◆ Action item ◆
From the top of the records below down to the line containing "Output of a", reproduce every line exactly.

--- Supplied material Enclosed Below ---

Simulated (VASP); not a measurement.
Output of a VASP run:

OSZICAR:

--- End of Enclosed Supplied material ---

◆ Problem solution ◆
Simulated (VASP); not a measurement.
Output of a VASP run:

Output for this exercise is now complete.